WORK REQUEST |
From the data below, restate every line word for word.

┄┄┄┄┄┄┄┄┄┄

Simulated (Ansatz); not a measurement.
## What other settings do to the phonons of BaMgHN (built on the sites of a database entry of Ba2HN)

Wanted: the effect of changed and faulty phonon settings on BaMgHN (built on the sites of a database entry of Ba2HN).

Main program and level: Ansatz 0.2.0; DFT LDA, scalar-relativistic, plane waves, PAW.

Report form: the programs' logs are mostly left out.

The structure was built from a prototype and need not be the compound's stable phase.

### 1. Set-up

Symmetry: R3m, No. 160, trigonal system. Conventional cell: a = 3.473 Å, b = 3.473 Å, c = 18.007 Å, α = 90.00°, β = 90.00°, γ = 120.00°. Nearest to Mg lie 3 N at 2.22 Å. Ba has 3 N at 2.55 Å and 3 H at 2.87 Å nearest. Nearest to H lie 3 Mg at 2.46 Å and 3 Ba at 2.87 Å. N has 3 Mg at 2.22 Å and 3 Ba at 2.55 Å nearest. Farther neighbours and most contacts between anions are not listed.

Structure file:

┄┄┄┄┄┄┄┄┄┄

YOUR SOLUTION |
Simulated (Ansatz); not a measurement.
## What other settings do to the phonons of BaMgHN (built on the sites of a database entry of Ba2HN)

Wanted: the effect of changed and faulty phonon settings on BaMgHN (built on the sites of a database entry of Ba2HN).

Main program and level: Ansatz 0.2.0; DFT LDA, scalar-relativistic, plane waves, PAW.

Report form: the programs' logs are mostly left out.

The structure was built from a prototype and need not be the compound's stable phase.

### 1. Set-up

Symmetry: R3m, No. 160, trigonal system. Conventional cell: a = 3.473 Å, b = 3.473 Å, c = 18.007 Å, α = 90.00°, β = 90.00°, γ = 120.00°. Nearest to Mg lie 3 N at 2.22 Å. Ba has 3 N at 2.55 Å and 3 H at 2.87 Å nearest. Nearest to H lie 3 Mg at 2.46 Å and 3 Ba at 2.87 Å. N has 3 Mg at 2.22 Å and 3 Ba at 2.55 Å nearest. Farther neighbours and most contacts between anions are not listed.

Structure file:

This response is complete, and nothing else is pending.